## ACTIVITY
Write out the entries below exactly, from the first line to the one with "# Au/LiH/Au: the effect of an inserted layer", both ends included.

(Beginning of INFORMATION SUPPLIED)

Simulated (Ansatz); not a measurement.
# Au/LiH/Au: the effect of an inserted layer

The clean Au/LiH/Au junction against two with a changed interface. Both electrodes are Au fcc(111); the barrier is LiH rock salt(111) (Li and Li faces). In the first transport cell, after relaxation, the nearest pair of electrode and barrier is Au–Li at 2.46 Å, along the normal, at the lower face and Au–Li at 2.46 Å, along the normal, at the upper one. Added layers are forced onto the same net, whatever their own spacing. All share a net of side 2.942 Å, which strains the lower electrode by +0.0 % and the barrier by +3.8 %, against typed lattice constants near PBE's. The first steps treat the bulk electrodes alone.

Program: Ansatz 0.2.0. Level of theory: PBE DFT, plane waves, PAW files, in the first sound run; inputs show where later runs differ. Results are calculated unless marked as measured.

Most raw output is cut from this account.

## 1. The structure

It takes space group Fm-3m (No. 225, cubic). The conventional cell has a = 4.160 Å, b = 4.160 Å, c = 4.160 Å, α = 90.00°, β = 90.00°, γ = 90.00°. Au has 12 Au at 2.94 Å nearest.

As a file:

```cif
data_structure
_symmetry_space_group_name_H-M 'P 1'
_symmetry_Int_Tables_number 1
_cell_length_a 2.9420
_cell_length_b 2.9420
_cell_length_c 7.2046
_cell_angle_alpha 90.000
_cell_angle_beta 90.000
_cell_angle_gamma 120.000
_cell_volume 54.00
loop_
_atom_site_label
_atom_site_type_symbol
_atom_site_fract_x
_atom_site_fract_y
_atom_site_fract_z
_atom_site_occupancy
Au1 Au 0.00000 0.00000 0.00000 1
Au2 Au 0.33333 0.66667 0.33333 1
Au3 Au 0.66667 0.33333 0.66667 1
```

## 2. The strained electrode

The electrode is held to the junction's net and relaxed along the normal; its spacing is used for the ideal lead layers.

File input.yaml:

(End of INFORMATION SUPPLIED)

## WRITTEN RESPONSE
Simulated (Ansatz); not a measurement.
# Au/LiH/Au: the effect of an inserted layer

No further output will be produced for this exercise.